§ **Listed records**
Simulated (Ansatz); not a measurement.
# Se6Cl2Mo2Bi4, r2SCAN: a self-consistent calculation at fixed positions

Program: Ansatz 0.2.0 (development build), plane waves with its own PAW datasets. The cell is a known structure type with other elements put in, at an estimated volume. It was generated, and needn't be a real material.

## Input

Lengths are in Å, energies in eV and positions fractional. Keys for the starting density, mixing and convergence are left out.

§ **Required action**
In full and without alteration, output the listing.

§ **Result**
Simulated (Ansatz); not a measurement.
# Se6Cl2Mo2Bi4, r2SCAN: a self-consistent calculation at fixed positions

Program: Ansatz 0.2.0 (development build), plane waves with its own PAW datasets. The cell is a known structure type with other elements put in, at an estimated volume. It was generated, and needn't be a real material.

## Input

Lengths are in Å, energies in eV and positions fractional. Keys for the starting density, mixing and convergence are left out.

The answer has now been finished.